========

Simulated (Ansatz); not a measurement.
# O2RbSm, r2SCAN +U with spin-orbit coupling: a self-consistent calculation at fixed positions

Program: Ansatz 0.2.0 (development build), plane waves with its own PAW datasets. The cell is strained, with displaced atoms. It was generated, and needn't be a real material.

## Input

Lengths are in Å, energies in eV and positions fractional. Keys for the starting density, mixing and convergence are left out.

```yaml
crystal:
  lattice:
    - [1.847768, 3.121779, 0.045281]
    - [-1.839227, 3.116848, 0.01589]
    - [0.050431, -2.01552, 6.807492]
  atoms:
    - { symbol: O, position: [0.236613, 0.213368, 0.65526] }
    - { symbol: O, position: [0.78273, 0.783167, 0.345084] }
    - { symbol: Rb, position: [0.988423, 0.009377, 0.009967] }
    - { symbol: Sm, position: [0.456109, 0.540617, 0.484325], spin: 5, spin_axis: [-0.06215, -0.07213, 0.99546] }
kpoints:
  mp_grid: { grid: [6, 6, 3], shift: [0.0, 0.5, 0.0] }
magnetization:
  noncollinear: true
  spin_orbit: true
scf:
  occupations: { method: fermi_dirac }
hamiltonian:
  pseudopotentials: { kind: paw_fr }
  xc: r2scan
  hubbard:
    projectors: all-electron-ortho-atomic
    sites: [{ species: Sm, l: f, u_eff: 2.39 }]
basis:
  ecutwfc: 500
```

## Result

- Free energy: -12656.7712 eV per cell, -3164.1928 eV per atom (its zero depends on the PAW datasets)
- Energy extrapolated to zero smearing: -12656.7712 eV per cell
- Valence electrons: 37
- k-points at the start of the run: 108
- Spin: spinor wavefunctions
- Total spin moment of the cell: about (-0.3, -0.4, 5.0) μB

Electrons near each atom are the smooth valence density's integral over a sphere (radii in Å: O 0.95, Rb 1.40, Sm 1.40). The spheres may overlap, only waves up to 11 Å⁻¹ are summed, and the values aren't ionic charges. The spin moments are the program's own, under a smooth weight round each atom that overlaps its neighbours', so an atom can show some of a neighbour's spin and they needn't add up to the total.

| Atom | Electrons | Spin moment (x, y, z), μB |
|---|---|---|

========

## Brief:
From the listing above, output exactly the run of lines that starts with the line containing "Program: Ansatz 0.2.0" and ends with the line containing "- Total spin".

## Written answer:
Program: Ansatz 0.2.0 (development build), plane waves with its own PAW datasets. The cell is strained, with displaced atoms. It was generated, and needn't be a real material.

## Input

Lengths are in Å, energies in eV and positions fractional. Keys for the starting density, mixing and convergence are left out.

```yaml
crystal:
  lattice:
    - [1.847768, 3.121779, 0.045281]
    - [-1.839227, 3.116848, 0.01589]
    - [0.050431, -2.01552, 6.807492]
  atoms:
    - { symbol: O, position: [0.236613, 0.213368, 0.65526] }
    - { symbol: O, position: [0.78273, 0.783167, 0.345084] }
    - { symbol: Rb, position: [0.988423, 0.009377, 0.009967] }
    - { symbol: Sm, position: [0.456109, 0.540617, 0.484325], spin: 5, spin_axis: [-0.06215, -0.07213, 0.99546] }
kpoints:
  mp_grid: { grid: [6, 6, 3], shift: [0.0, 0.5, 0.0] }
magnetization:
  noncollinear: true
  spin_orbit: true
scf:
  occupations: { method: fermi_dirac }
hamiltonian:
  pseudopotentials: { kind: paw_fr }
  xc: r2scan
  hubbard:
    projectors: all-electron-ortho-atomic
    sites: [{ species: Sm, l: f, u_eff: 2.39 }]
basis:
  ecutwfc: 500
```

## Result

- Free energy: -12656.7712 eV per cell, -3164.1928 eV per atom (its zero depends on the PAW datasets)
- Energy extrapolated to zero smearing: -12656.7712 eV per cell
- Valence electrons: 37
- k-points at the start of the run: 108
- Spin: spinor wavefunctions
- Total spin moment of the cell: about (-0.3, -0.4, 5.0) μB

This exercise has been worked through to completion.